# Work request:
Can the data below be set down again exactly, line for line?

# Supplied data:
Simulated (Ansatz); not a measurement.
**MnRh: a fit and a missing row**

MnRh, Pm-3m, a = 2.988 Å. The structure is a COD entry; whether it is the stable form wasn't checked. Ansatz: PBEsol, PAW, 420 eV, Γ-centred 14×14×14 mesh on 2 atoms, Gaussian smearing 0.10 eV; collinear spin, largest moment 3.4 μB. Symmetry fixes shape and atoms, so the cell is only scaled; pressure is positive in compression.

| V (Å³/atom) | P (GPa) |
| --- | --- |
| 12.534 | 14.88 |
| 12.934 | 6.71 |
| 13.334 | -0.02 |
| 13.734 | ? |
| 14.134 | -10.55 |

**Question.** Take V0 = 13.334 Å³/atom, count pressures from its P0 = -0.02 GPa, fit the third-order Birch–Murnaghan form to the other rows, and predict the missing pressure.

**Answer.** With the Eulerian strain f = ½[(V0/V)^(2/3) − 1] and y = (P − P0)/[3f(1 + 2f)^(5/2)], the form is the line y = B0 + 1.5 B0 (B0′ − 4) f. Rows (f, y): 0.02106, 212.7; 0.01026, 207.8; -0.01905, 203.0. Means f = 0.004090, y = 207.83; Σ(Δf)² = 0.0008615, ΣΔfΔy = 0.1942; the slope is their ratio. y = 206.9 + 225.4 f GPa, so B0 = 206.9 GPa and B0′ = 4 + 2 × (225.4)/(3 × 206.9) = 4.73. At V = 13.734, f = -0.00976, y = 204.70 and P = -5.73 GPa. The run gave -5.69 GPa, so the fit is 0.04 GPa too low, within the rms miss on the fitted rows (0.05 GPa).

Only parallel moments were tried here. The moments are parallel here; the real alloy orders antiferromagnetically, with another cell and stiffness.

# Written response:
Simulated (Ansatz); not a measurement.
**MnRh: a fit and a missing row**

MnRh, Pm-3m, a = 2.988 Å. The structure is a COD entry; whether it is the stable form wasn't checked. Ansatz: PBEsol, PAW, 420 eV, Γ-centred 14×14×14 mesh on 2 atoms, Gaussian smearing 0.10 eV; collinear spin, largest moment 3.4 μB. Symmetry fixes shape and atoms, so the cell is only scaled; pressure is positive in compression.

| V (Å³/atom) | P (GPa) |
| --- | --- |
| 12.534 | 14.88 |
| 12.934 | 6.71 |
| 13.334 | -0.02 |
| 13.734 | ? |
| 14.134 | -10.55 |

**Question.** Take V0 = 13.334 Å³/atom, count pressures from its P0 = -0.02 GPa, fit the third-order Birch–Murnaghan form to the other rows, and predict the missing pressure.

**Answer.** With the Eulerian strain f = ½[(V0/V)^(2/3) − 1] and y = (P − P0)/[3f(1 + 2f)^(5/2)], the form is the line y = B0 + 1.5 B0 (B0′ − 4) f. Rows (f, y): 0.02106, 212.7; 0.01026, 207.8; -0.01905, 203.0. Means f = 0.004090, y = 207.83; Σ(Δf)² = 0.0008615, ΣΔfΔy = 0.1942; the slope is their ratio. y = 206.9 + 225.4 f GPa, so B0 = 206.9 GPa and B0′ = 4 + 2 × (225.4)/(3 × 206.9) = 4.73. At V = 13.734, f = -0.00976, y = 204.70 and P = -5.73 GPa. The run gave -5.69 GPa, so the fit is 0.04 GPa too low, within the rms miss on the fitted rows (0.05 GPa).

Only parallel moments were tried here. The moments are parallel here; the real alloy orders antiferromagnetically, with another cell and stiffness.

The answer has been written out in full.